DATA EXTRACT —
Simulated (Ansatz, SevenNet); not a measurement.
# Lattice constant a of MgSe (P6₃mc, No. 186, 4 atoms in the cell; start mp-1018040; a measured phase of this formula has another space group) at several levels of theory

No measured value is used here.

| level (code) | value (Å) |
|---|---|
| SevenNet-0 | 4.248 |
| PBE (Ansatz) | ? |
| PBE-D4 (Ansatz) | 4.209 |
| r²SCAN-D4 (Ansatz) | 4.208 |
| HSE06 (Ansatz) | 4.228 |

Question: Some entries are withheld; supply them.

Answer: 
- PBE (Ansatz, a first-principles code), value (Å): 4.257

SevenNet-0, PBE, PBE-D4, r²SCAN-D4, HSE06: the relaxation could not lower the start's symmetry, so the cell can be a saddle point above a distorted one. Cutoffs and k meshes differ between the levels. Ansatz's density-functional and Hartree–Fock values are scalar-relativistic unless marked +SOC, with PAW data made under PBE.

REQUIREMENT — All of the material must be written out again without any change.

TASK OUTPUT —
Simulated (Ansatz, SevenNet); not a measurement.
# Lattice constant a of MgSe (P6₃mc, No. 186, 4 atoms in the cell; start mp-1018040; a measured phase of this formula has another space group) at several levels of theory

No measured value is used here.

| level (code) | value (Å) |
|---|---|
| SevenNet-0 | 4.248 |
| PBE (Ansatz) | ? |
| PBE-D4 (Ansatz) | 4.209 |
| r²SCAN-D4 (Ansatz) | 4.208 |
| HSE06 (Ansatz) | 4.228 |

Question: Some entries are withheld; supply them.

Answer: 
- PBE (Ansatz, a first-principles code), value (Å): 4.257

SevenNet-0, PBE, PBE-D4, r²SCAN-D4, HSE06: the relaxation could not lower the start's symmetry, so the cell can be a saddle point above a distorted one. Cutoffs and k meshes differ between the levels. Ansatz's density-functional and Hartree–Fock values are scalar-relativistic unless marked +SOC, with PAW data made under PBE.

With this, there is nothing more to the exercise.